▶ Work task
Every line below between the line holding "GPAW 26.7.0; DFT, PBEsol, PAW" and the line holding "The cut or typed", inclusive, should be repeated exactly, and all other lines omitted.

▶ Records supplied
··········
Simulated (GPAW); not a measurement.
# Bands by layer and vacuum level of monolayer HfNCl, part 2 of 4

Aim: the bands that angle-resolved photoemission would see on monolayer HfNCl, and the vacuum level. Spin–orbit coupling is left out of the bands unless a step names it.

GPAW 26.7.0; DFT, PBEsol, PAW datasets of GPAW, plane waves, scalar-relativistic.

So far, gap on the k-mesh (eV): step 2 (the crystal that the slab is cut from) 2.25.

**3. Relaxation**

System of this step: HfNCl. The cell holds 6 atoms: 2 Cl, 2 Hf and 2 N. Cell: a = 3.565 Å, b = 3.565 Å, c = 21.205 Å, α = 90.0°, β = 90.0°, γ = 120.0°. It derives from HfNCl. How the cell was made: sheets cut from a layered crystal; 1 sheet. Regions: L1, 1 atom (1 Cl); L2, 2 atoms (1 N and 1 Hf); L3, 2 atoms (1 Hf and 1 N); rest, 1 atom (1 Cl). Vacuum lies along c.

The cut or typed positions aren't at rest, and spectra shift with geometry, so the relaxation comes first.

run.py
··········

▶ Task answer
GPAW 26.7.0; DFT, PBEsol, PAW datasets of GPAW, plane waves, scalar-relativistic.

So far, gap on the k-mesh (eV): step 2 (the crystal that the slab is cut from) 2.25.

**3. Relaxation**

System of this step: HfNCl. The cell holds 6 atoms: 2 Cl, 2 Hf and 2 N. Cell: a = 3.565 Å, b = 3.565 Å, c = 21.205 Å, α = 90.0°, β = 90.0°, γ = 120.0°. It derives from HfNCl. How the cell was made: sheets cut from a layered crystal; 1 sheet. Regions: L1, 1 atom (1 Cl); L2, 2 atoms (1 N and 1 Hf); L3, 2 atoms (1 Hf and 1 N); rest, 1 atom (1 Cl). Vacuum lies along c.

The cut or typed positions aren't at rest, and spectra shift with geometry, so the relaxation comes first.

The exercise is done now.